**RECORDED DATA:**
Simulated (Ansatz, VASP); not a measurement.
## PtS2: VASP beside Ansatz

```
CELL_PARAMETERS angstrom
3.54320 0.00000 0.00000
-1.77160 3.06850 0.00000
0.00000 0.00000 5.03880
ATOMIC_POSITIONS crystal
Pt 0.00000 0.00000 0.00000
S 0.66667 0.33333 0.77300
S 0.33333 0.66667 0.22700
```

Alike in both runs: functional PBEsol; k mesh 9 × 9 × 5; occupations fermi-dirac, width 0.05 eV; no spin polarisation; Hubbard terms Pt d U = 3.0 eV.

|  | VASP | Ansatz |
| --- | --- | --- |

**EXERCISE:**
Reproduce every record that appears above, keeping the wording exact.

**EXERCISE RESPONSE:**
Simulated (Ansatz, VASP); not a measurement.
## PtS2: VASP beside Ansatz

```
CELL_PARAMETERS angstrom
3.54320 0.00000 0.00000
-1.77160 3.06850 0.00000
0.00000 0.00000 5.03880
ATOMIC_POSITIONS crystal
Pt 0.00000 0.00000 0.00000
S 0.66667 0.33333 0.77300
S 0.33333 0.66667 0.22700
```

Alike in both runs: functional PBEsol; k mesh 9 × 9 × 5; occupations fermi-dirac, width 0.05 eV; no spin polarisation; Hubbard terms Pt d U = 3.0 eV.

|  | VASP | Ansatz |
| --- | --- | --- |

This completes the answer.